Exactly as written, set down every entry once more.

(Data to examine begins)

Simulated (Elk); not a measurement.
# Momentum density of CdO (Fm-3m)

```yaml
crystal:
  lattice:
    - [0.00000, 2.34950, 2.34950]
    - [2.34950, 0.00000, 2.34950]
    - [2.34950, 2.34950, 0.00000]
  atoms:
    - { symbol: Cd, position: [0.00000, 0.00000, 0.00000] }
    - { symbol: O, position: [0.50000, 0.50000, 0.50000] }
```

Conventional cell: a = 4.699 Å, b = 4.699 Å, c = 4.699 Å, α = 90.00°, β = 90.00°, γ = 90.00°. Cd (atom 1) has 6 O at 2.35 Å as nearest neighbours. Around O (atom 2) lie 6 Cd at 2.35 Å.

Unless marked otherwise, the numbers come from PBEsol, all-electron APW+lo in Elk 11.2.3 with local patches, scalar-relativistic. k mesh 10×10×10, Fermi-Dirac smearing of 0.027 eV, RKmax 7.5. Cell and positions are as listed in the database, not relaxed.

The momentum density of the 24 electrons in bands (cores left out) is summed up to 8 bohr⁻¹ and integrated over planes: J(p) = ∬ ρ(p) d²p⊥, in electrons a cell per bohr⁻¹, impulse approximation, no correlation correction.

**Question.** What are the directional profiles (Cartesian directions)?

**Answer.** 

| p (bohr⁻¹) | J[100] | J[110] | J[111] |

(Data to examine ends)

# Exercise response
Simulated (Elk); not a measurement.
# Momentum density of CdO (Fm-3m)

```yaml
crystal:
  lattice:
    - [0.00000, 2.34950, 2.34950]
    - [2.34950, 0.00000, 2.34950]
    - [2.34950, 2.34950, 0.00000]
  atoms:
    - { symbol: Cd, position: [0.00000, 0.00000, 0.00000] }
    - { symbol: O, position: [0.50000, 0.50000, 0.50000] }
```

Conventional cell: a = 4.699 Å, b = 4.699 Å, c = 4.699 Å, α = 90.00°, β = 90.00°, γ = 90.00°. Cd (atom 1) has 6 O at 2.35 Å as nearest neighbours. Around O (atom 2) lie 6 Cd at 2.35 Å.

Unless marked otherwise, the numbers come from PBEsol, all-electron APW+lo in Elk 11.2.3 with local patches, scalar-relativistic. k mesh 10×10×10, Fermi-Dirac smearing of 0.027 eV, RKmax 7.5. Cell and positions are as listed in the database, not relaxed.

The momentum density of the 24 electrons in bands (cores left out) is summed up to 8 bohr⁻¹ and integrated over planes: J(p) = ∬ ρ(p) d²p⊥, in electrons a cell per bohr⁻¹, impulse approximation, no correlation correction.

**Question.** What are the directional profiles (Cartesian directions)?

**Answer.** 

| p (bohr⁻¹) | J[100] | J[110] | J[111] |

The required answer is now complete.